→ Assignment: Reproduce word for word, from the entries below, the line with "Geometry of the", the line with "of the input).*", and every line between them, and nothing more.

——————
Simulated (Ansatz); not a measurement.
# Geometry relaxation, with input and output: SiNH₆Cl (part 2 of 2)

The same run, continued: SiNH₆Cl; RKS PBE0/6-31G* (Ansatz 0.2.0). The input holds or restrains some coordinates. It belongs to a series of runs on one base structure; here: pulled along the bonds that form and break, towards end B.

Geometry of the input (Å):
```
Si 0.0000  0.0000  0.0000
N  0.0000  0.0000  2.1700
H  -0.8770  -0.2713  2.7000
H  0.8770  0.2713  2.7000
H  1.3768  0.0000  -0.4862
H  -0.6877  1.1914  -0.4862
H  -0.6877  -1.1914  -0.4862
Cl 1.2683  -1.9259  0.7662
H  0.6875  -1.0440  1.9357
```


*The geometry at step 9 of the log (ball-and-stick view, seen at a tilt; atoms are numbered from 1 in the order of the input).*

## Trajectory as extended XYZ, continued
——————

→ Problem solution:
Geometry of the input (Å):
```
Si 0.0000  0.0000  0.0000
N  0.0000  0.0000  2.1700
H  -0.8770  -0.2713  2.7000
H  0.8770  0.2713  2.7000
H  1.3768  0.0000  -0.4862
H  -0.6877  1.1914  -0.4862
H  -0.6877  -1.1914  -0.4862
Cl 1.2683  -1.9259  0.7662
H  0.6875  -1.0440  1.9357
```


*The geometry at step 9 of the log (ball-and-stick view, seen at a tilt; atoms are numbered from 1 in the order of the input).*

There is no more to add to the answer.